The listing beneath should be written out in full, exactly as shown.

(RECORD SET Opens)

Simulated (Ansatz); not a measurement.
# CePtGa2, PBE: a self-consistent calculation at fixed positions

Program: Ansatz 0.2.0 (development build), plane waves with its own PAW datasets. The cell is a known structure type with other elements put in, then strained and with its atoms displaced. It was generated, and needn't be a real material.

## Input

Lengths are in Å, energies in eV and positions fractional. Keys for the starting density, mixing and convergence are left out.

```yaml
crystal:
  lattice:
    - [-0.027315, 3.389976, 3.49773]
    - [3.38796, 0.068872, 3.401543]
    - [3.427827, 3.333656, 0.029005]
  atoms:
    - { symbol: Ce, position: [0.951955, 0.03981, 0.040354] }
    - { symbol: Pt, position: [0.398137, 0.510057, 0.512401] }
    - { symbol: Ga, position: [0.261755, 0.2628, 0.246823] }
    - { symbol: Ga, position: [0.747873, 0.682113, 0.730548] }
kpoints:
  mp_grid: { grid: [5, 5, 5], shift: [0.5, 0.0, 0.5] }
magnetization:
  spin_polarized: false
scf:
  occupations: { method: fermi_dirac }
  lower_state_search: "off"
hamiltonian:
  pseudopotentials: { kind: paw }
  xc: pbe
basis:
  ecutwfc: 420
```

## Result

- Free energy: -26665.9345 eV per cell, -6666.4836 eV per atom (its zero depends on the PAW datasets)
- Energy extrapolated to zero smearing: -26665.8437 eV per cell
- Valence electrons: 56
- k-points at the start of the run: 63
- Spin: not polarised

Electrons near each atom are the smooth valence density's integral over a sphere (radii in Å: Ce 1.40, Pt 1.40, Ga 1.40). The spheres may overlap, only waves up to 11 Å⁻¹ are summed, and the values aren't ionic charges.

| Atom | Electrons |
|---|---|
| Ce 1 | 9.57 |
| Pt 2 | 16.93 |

(RECORD SET Closes)

**EXERCISE OUTPUT**:
Simulated (Ansatz); not a measurement.
# CePtGa2, PBE: a self-consistent calculation at fixed positions

Program: Ansatz 0.2.0 (development build), plane waves with its own PAW datasets. The cell is a known structure type with other elements put in, then strained and with its atoms displaced. It was generated, and needn't be a real material.

## Input

Lengths are in Å, energies in eV and positions fractional. Keys for the starting density, mixing and convergence are left out.

```yaml
crystal:
  lattice:
    - [-0.027315, 3.389976, 3.49773]
    - [3.38796, 0.068872, 3.401543]
    - [3.427827, 3.333656, 0.029005]
  atoms:
    - { symbol: Ce, position: [0.951955, 0.03981, 0.040354] }
    - { symbol: Pt, position: [0.398137, 0.510057, 0.512401] }
    - { symbol: Ga, position: [0.261755, 0.2628, 0.246823] }
    - { symbol: Ga, position: [0.747873, 0.682113, 0.730548] }
kpoints:
  mp_grid: { grid: [5, 5, 5], shift: [0.5, 0.0, 0.5] }
magnetization:
  spin_polarized: false
scf:
  occupations: { method: fermi_dirac }
  lower_state_search: "off"
hamiltonian:
  pseudopotentials: { kind: paw }
  xc: pbe
basis:
  ecutwfc: 420
```

## Result

- Free energy: -26665.9345 eV per cell, -6666.4836 eV per atom (its zero depends on the PAW datasets)
- Energy extrapolated to zero smearing: -26665.8437 eV per cell
- Valence electrons: 56
- k-points at the start of the run: 63
- Spin: not polarised

Electrons near each atom are the smooth valence density's integral over a sphere (radii in Å: Ce 1.40, Pt 1.40, Ga 1.40). The spheres may overlap, only waves up to 11 Å⁻¹ are summed, and the values aren't ionic charges.

| Atom | Electrons |
|---|---|
| Ce 1 | 9.57 |
| Pt 2 | 16.93 |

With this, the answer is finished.